Required action
Set down the listing below verbatim, but only from its first line through the line containing "The sums over".

----- Entries supplied -----

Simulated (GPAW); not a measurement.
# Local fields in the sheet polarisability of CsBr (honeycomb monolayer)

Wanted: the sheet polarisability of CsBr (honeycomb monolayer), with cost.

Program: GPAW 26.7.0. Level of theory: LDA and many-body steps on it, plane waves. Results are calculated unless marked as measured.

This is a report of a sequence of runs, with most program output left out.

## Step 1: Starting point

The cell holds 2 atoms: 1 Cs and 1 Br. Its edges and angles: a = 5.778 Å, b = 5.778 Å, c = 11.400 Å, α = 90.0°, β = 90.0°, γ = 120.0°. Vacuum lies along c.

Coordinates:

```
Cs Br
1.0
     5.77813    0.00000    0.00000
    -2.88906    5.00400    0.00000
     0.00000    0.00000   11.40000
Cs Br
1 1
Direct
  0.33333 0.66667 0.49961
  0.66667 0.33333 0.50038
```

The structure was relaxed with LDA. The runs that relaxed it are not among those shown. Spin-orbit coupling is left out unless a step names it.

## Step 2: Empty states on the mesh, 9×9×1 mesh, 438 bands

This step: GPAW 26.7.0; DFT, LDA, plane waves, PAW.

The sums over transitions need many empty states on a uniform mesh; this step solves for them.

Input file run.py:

-----

Response area
Simulated (GPAW); not a measurement.
# Local fields in the sheet polarisability of CsBr (honeycomb monolayer)

Wanted: the sheet polarisability of CsBr (honeycomb monolayer), with cost.

Program: GPAW 26.7.0. Level of theory: LDA and many-body steps on it, plane waves. Results are calculated unless marked as measured.

This is a report of a sequence of runs, with most program output left out.

## Step 1: Starting point

The cell holds 2 atoms: 1 Cs and 1 Br. Its edges and angles: a = 5.778 Å, b = 5.778 Å, c = 11.400 Å, α = 90.0°, β = 90.0°, γ = 120.0°. Vacuum lies along c.

Coordinates:

```
Cs Br
1.0
     5.77813    0.00000    0.00000
    -2.88906    5.00400    0.00000
     0.00000    0.00000   11.40000
Cs Br
1 1
Direct
  0.33333 0.66667 0.49961
  0.66667 0.33333 0.50038
```

The structure was relaxed with LDA. The runs that relaxed it are not among those shown. Spin-orbit coupling is left out unless a step names it.

## Step 2: Empty states on the mesh, 9×9×1 mesh, 438 bands

This step: GPAW 26.7.0; DFT, LDA, plane waves, PAW.

The sums over transitions need many empty states on a uniform mesh; this step solves for them.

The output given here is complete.